_Exercise_
Please set down the listing exactly, from the first line to the last.

_Supplied entries_

Start of Block

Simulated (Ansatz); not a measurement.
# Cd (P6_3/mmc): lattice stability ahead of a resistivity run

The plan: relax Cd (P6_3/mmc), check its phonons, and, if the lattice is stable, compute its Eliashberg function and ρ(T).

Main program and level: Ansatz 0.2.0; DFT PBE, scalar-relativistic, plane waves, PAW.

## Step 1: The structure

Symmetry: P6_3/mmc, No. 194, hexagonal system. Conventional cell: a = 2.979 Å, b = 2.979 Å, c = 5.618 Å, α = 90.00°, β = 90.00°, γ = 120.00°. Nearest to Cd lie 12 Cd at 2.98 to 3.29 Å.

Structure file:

End of Block

_Worked solution_
Simulated (Ansatz); not a measurement.
# Cd (P6_3/mmc): lattice stability ahead of a resistivity run

The plan: relax Cd (P6_3/mmc), check its phonons, and, if the lattice is stable, compute its Eliashberg function and ρ(T).

Main program and level: Ansatz 0.2.0; DFT PBE, scalar-relativistic, plane waves, PAW.

## Step 1: The structure

Symmetry: P6_3/mmc, No. 194, hexagonal system. Conventional cell: a = 2.979 Å, b = 2.979 Å, c = 5.618 Å, α = 90.00°, β = 90.00°, γ = 120.00°. Nearest to Cd lie 12 Cd at 2.98 to 3.29 Å.

Structure file:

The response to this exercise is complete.